**Assigned task**
In this exercise, reproduce the whole listing exactly.

**Input data**
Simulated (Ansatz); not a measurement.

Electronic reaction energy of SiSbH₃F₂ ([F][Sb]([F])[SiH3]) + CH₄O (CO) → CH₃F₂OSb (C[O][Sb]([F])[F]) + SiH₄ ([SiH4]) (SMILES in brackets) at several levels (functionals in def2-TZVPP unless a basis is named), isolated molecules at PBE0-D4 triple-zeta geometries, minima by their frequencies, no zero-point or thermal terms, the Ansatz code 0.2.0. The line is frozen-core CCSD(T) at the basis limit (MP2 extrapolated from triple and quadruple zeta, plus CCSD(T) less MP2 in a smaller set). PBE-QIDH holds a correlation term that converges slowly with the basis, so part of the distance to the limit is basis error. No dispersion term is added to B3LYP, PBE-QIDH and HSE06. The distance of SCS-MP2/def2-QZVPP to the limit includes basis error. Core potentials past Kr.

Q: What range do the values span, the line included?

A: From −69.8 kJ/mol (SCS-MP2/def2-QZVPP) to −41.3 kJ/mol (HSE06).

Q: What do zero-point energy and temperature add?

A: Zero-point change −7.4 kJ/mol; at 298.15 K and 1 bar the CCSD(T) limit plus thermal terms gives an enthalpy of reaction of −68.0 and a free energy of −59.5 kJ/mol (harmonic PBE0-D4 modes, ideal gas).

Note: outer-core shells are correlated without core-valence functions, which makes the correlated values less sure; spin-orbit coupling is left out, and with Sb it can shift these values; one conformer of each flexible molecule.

**Your solution**
Simulated (Ansatz); not a measurement.

Electronic reaction energy of SiSbH₃F₂ ([F][Sb]([F])[SiH3]) + CH₄O (CO) → CH₃F₂OSb (C[O][Sb]([F])[F]) + SiH₄ ([SiH4]) (SMILES in brackets) at several levels (functionals in def2-TZVPP unless a basis is named), isolated molecules at PBE0-D4 triple-zeta geometries, minima by their frequencies, no zero-point or thermal terms, the Ansatz code 0.2.0. The line is frozen-core CCSD(T) at the basis limit (MP2 extrapolated from triple and quadruple zeta, plus CCSD(T) less MP2 in a smaller set). PBE-QIDH holds a correlation term that converges slowly with the basis, so part of the distance to the limit is basis error. No dispersion term is added to B3LYP, PBE-QIDH and HSE06. The distance of SCS-MP2/def2-QZVPP to the limit includes basis error. Core potentials past Kr.

Q: What range do the values span, the line included?

A: From −69.8 kJ/mol (SCS-MP2/def2-QZVPP) to −41.3 kJ/mol (HSE06).

Q: What do zero-point energy and temperature add?

A: Zero-point change −7.4 kJ/mol; at 298.15 K and 1 bar the CCSD(T) limit plus thermal terms gives an enthalpy of reaction of −68.0 and a free energy of −59.5 kJ/mol (harmonic PBE0-D4 modes, ideal gas).

Note: outer-core shells are correlated without core-valence functions, which makes the correlated values less sure; spin-orbit coupling is left out, and with Sb it can shift these values; one conformer of each flexible molecule.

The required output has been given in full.